**Task item:** Beneath this line are the data; copy exactly the part of them that opens with the line containing "So far. Step" and closes with the line containing "## (3) Molecular dynamics (continued)", and only that part.

**Information supplied:**
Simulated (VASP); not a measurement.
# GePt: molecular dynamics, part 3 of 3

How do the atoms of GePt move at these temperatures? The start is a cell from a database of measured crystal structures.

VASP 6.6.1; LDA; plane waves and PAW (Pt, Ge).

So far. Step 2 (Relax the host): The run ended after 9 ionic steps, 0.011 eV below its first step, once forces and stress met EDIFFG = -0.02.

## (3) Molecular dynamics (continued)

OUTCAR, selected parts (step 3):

**Worked solution:**
So far. Step 2 (Relax the host): The run ended after 9 ionic steps, 0.011 eV below its first step, once forces and stress met EDIFFG = -0.02.

## (3) Molecular dynamics (continued)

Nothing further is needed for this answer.